┌─ Supplied material

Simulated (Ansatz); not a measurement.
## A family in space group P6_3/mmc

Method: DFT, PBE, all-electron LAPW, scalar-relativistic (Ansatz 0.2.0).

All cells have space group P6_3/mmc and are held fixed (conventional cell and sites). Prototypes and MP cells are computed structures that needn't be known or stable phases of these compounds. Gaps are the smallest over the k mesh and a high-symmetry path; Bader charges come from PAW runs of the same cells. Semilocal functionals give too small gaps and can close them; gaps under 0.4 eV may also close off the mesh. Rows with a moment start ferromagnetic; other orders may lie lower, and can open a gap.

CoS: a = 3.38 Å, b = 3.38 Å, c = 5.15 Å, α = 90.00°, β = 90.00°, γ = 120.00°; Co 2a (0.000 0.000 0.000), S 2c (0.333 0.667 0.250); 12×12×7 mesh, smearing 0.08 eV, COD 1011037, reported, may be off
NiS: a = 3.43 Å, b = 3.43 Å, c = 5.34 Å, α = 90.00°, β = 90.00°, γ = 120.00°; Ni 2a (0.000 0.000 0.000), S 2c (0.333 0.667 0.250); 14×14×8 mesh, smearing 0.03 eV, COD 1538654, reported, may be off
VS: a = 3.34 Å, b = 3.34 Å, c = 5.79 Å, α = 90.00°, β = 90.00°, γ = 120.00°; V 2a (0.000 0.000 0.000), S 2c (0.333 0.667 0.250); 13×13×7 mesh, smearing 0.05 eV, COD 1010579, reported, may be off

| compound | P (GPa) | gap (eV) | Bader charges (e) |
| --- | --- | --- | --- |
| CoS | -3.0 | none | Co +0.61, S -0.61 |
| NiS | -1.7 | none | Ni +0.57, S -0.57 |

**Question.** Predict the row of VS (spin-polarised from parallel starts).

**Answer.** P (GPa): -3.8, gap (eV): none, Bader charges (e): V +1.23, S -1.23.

└─

:: Work task ::
In the listing above, reproduce the first line and each one after it through the line that contains "Method: DFT, PBE, all-electron".

:: Task response ::
Simulated (Ansatz); not a measurement.
## A family in space group P6_3/mmc

Method: DFT, PBE, all-electron LAPW, scalar-relativistic (Ansatz 0.2.0).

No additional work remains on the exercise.